Work order ->
What you return must match the data exactly, line for line.

Data to examine ->
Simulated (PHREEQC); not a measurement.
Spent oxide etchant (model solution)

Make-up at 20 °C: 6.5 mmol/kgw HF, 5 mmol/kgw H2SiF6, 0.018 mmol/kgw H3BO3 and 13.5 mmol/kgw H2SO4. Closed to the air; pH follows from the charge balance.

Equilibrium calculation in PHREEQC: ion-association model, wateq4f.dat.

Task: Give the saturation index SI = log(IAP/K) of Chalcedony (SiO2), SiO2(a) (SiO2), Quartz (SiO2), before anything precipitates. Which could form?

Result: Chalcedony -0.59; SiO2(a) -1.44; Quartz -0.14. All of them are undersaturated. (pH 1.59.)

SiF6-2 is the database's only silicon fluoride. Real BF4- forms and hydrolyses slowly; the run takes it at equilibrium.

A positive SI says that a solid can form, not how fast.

Exercise solution ->
Simulated (PHREEQC); not a measurement.
Spent oxide etchant (model solution)

Make-up at 20 °C: 6.5 mmol/kgw HF, 5 mmol/kgw H2SiF6, 0.018 mmol/kgw H3BO3 and 13.5 mmol/kgw H2SO4. Closed to the air; pH follows from the charge balance.

Equilibrium calculation in PHREEQC: ion-association model, wateq4f.dat.

Task: Give the saturation index SI = log(IAP/K) of Chalcedony (SiO2), SiO2(a) (SiO2), Quartz (SiO2), before anything precipitates. Which could form?

Result: Chalcedony -0.59; SiO2(a) -1.44; Quartz -0.14. All of them are undersaturated. (pH 1.59.)

SiF6-2 is the database's only silicon fluoride. Real BF4- forms and hydrolyses slowly; the run takes it at equilibrium.

A positive SI says that a solid can form, not how fast.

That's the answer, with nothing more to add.